> **Work request**: Below is a block of records; repeat all of them exactly.

# # # #
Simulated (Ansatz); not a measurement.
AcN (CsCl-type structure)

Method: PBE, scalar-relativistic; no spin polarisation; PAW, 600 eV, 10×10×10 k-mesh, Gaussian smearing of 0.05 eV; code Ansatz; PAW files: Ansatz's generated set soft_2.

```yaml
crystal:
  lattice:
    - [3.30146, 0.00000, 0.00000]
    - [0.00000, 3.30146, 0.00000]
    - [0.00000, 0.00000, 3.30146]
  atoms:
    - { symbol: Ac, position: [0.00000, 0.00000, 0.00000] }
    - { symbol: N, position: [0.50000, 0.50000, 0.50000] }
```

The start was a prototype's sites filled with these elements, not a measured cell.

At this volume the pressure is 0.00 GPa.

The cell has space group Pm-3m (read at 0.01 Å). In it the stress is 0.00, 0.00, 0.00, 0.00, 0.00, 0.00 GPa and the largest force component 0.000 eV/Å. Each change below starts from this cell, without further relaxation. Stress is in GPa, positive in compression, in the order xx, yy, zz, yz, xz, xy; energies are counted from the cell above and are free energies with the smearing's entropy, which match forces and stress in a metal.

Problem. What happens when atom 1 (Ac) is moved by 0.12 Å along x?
# # # #

> **Answer section**:
Simulated (Ansatz); not a measurement.
AcN (CsCl-type structure)

Method: PBE, scalar-relativistic; no spin polarisation; PAW, 600 eV, 10×10×10 k-mesh, Gaussian smearing of 0.05 eV; code Ansatz; PAW files: Ansatz's generated set soft_2.

```yaml
crystal:
  lattice:
    - [3.30146, 0.00000, 0.00000]
    - [0.00000, 3.30146, 0.00000]
    - [0.00000, 0.00000, 3.30146]
  atoms:
    - { symbol: Ac, position: [0.00000, 0.00000, 0.00000] }
    - { symbol: N, position: [0.50000, 0.50000, 0.50000] }
```

The start was a prototype's sites filled with these elements, not a measured cell.

At this volume the pressure is 0.00 GPa.

The cell has space group Pm-3m (read at 0.01 Å). In it the stress is 0.00, 0.00, 0.00, 0.00, 0.00, 0.00 GPa and the largest force component 0.000 eV/Å. Each change below starts from this cell, without further relaxation. Stress is in GPa, positive in compression, in the order xx, yy, zz, yz, xz, xy; energies are counted from the cell above and are free energies with the smearing's entropy, which match forces and stress in a metal.

Problem. What happens when atom 1 (Ac) is moved by 0.12 Å along x?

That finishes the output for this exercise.